[Opening LISTED ENTRIES section]
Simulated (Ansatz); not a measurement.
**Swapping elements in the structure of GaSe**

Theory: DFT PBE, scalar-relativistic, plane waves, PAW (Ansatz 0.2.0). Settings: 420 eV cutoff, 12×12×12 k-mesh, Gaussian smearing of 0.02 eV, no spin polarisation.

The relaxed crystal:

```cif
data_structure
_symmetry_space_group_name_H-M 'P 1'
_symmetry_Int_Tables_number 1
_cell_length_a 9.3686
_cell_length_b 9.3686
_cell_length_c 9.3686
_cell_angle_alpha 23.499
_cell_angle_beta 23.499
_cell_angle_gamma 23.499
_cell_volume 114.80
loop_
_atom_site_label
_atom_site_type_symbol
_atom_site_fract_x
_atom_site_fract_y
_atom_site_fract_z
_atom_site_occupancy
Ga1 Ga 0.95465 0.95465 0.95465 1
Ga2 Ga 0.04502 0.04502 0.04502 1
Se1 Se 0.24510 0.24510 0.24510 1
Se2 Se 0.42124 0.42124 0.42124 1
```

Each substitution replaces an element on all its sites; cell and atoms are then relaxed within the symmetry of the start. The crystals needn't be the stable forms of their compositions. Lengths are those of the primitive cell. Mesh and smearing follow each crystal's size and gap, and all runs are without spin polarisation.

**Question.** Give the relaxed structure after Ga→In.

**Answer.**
[Closing LISTED ENTRIES section]

__BRIEF__: Using the entries above, repeat only the lines from the one containing "Each substitution replaces" through the one containing "structure after Ga→In.", end lines included.

__RESULT__:
Each substitution replaces an element on all its sites; cell and atoms are then relaxed within the symmetry of the start. The crystals needn't be the stable forms of their compositions. Lengths are those of the primitive cell. Mesh and smearing follow each crystal's size and gap, and all runs are without spin polarisation.

**Question.** Give the relaxed structure after Ga→In.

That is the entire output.